--- WORK REQUEST ---
Each record should be given back exactly, with none missing.

--- DATA EXTRACT ---
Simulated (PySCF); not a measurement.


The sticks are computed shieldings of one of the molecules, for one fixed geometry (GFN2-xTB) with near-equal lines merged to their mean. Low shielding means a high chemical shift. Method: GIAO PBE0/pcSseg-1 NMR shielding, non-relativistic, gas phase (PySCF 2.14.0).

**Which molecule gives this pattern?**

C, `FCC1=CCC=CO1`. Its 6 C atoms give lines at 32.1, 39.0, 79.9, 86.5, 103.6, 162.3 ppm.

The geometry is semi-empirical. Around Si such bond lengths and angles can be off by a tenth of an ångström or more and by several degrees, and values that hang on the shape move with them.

--- TASK SOLUTION ---
Simulated (PySCF); not a measurement.


The sticks are computed shieldings of one of the molecules, for one fixed geometry (GFN2-xTB) with near-equal lines merged to their mean. Low shielding means a high chemical shift. Method: GIAO PBE0/pcSseg-1 NMR shielding, non-relativistic, gas phase (PySCF 2.14.0).

**Which molecule gives this pattern?**

C, `FCC1=CCC=CO1`. Its 6 C atoms give lines at 32.1, 39.0, 79.9, 86.5, 103.6, 162.3 ppm.

The geometry is semi-empirical. Around Si such bond lengths and angles can be off by a tenth of an ångström or more and by several degrees, and values that hang on the shape move with them.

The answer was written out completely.